__Work order__: Repeat precisely the span of lines below that opens with the line containing "Task: What does" and closes with the line containing "Item | Value |", both included.

- Opening Delimiter -
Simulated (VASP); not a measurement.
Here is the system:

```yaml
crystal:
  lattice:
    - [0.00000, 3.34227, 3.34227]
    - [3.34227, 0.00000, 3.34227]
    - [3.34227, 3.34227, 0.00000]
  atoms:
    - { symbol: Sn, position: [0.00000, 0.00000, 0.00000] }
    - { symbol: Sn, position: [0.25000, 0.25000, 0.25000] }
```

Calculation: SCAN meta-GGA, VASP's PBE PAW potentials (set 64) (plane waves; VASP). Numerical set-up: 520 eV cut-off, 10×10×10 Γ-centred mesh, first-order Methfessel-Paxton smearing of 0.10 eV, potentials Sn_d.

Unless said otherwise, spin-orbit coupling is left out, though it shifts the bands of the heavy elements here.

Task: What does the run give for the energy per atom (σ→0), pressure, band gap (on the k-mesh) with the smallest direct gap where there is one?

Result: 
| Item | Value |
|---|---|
- Closing Delimiter -

__Answer space__:
Task: What does the run give for the energy per atom (σ→0), pressure, band gap (on the k-mesh) with the smallest direct gap where there is one?

Result: 
| Item | Value |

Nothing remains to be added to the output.